• [Source information]

-- Opening Marker --

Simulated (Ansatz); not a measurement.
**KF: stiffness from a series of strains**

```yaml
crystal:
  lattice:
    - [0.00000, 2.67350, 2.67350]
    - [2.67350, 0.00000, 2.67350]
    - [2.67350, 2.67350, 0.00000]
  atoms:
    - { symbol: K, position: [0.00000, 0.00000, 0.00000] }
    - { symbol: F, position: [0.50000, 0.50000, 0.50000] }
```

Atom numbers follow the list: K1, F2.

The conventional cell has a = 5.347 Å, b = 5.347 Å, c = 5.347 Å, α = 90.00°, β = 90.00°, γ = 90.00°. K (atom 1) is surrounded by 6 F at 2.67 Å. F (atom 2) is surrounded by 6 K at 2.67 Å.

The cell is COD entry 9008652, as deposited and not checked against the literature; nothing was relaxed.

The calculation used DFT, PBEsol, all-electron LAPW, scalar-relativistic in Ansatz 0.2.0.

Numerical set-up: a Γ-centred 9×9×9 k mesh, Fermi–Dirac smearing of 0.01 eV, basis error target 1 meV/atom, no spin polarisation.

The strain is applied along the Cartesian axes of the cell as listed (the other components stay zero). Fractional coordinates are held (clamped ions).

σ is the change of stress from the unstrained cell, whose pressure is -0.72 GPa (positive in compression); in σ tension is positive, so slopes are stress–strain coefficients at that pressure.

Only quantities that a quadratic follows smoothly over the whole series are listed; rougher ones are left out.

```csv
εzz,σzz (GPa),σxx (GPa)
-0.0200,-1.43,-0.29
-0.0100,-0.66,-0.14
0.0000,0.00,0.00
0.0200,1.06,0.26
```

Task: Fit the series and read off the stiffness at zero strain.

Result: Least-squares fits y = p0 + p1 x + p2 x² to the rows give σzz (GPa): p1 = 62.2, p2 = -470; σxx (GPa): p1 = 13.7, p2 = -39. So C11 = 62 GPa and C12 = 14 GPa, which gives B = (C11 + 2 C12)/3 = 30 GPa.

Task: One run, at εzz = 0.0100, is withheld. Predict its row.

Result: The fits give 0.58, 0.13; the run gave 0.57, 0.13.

-- Closing Marker --

Emit, unaltered, the lines from the top of the listing down through the line that holds "Numerical set-up: a"; emit nothing else.

Simulated (Ansatz); not a measurement.
**KF: stiffness from a series of strains**

```yaml
crystal:
  lattice:
    - [0.00000, 2.67350, 2.67350]
    - [2.67350, 0.00000, 2.67350]
    - [2.67350, 2.67350, 0.00000]
  atoms:
    - { symbol: K, position: [0.00000, 0.00000, 0.00000] }
    - { symbol: F, position: [0.50000, 0.50000, 0.50000] }
```

Atom numbers follow the list: K1, F2.

The conventional cell has a = 5.347 Å, b = 5.347 Å, c = 5.347 Å, α = 90.00°, β = 90.00°, γ = 90.00°. K (atom 1) is surrounded by 6 F at 2.67 Å. F (atom 2) is surrounded by 6 K at 2.67 Å.

The cell is COD entry 9008652, as deposited and not checked against the literature; nothing was relaxed.

The calculation used DFT, PBEsol, all-electron LAPW, scalar-relativistic in Ansatz 0.2.0.

Numerical set-up: a Γ-centred 9×9×9 k mesh, Fermi–Dirac smearing of 0.01 eV, basis error target 1 meV/atom, no spin polarisation.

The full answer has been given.